# Material provided
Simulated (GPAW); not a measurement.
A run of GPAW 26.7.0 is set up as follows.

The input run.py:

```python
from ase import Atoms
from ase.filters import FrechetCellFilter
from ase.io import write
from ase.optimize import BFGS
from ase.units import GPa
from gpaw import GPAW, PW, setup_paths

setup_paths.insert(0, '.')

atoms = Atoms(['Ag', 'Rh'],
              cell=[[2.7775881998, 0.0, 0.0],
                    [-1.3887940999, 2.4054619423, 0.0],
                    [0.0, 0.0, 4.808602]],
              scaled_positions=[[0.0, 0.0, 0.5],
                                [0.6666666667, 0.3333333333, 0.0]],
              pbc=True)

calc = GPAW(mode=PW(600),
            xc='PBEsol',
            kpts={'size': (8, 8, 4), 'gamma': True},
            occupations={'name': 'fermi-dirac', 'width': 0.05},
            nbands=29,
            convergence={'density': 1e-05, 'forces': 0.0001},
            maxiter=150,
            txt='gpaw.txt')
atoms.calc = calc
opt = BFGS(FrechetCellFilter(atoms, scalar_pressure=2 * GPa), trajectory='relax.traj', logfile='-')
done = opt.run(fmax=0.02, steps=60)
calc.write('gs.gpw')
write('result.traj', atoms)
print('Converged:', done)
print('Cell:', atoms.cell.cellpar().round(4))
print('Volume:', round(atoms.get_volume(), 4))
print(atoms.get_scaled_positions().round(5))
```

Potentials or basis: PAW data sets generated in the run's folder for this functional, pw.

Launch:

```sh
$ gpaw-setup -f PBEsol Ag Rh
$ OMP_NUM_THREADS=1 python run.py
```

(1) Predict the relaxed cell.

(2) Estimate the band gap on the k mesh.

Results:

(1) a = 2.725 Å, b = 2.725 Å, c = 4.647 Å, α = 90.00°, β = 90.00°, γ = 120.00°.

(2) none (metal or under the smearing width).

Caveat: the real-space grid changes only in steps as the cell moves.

# Work task
The listing above holds a line with "(2) Estimate the band gap on the k mesh." and a line with "(2) none (metal or under the smearing width).". Print the stretch from the first through the second, exactly and alone.

# Answer box
(2) Estimate the band gap on the k mesh.

Results:

(1) a = 2.725 Å, b = 2.725 Å, c = 4.647 Å, α = 90.00°, β = 90.00°, γ = 120.00°.

(2) none (metal or under the smearing width).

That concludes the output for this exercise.